- [RECORDED DATA]
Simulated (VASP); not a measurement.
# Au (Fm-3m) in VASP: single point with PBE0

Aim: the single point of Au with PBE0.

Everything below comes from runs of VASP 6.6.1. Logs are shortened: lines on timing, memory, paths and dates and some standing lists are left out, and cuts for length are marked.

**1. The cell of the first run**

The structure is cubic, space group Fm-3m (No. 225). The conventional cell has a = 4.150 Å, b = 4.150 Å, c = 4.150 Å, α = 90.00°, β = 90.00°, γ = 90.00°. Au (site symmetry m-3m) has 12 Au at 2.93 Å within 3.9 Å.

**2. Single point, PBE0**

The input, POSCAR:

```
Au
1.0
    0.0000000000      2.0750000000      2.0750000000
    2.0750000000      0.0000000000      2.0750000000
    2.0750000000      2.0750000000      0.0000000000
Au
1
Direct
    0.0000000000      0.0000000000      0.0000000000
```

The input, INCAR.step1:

- [REQUIREMENT] The listing above is to be transcribed exactly. Include every line.

- [TASK RESULT]
Simulated (VASP); not a measurement.
# Au (Fm-3m) in VASP: single point with PBE0

Aim: the single point of Au with PBE0.

Everything below comes from runs of VASP 6.6.1. Logs are shortened: lines on timing, memory, paths and dates and some standing lists are left out, and cuts for length are marked.

**1. The cell of the first run**

The structure is cubic, space group Fm-3m (No. 225). The conventional cell has a = 4.150 Å, b = 4.150 Å, c = 4.150 Å, α = 90.00°, β = 90.00°, γ = 90.00°. Au (site symmetry m-3m) has 12 Au at 2.93 Å within 3.9 Å.

**2. Single point, PBE0**

The input, POSCAR:

```
Au
1.0
    0.0000000000      2.0750000000      2.0750000000
    2.0750000000      0.0000000000      2.0750000000
    2.0750000000      2.0750000000      0.0000000000
Au
1
Direct
    0.0000000000      0.0000000000      0.0000000000
```

The input, INCAR.step1:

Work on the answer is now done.